▶ **Extracted data**
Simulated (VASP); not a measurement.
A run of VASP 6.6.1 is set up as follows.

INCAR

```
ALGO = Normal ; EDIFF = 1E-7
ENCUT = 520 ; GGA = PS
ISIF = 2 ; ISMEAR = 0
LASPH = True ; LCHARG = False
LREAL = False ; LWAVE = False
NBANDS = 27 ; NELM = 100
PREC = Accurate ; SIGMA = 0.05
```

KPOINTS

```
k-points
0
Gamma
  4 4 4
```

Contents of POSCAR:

▶ **Work item**
Word for word, transcribe the complete listing.

▶ **Reply**
Simulated (VASP); not a measurement.
A run of VASP 6.6.1 is set up as follows.

INCAR

```
ALGO = Normal ; EDIFF = 1E-7
ENCUT = 520 ; GGA = PS
ISIF = 2 ; ISMEAR = 0
LASPH = True ; LCHARG = False
LREAL = False ; LWAVE = False
NBANDS = 27 ; NELM = 100
PREC = Accurate ; SIGMA = 0.05
```

KPOINTS

```
k-points
0
Gamma
  4 4 4
```

Contents of POSCAR:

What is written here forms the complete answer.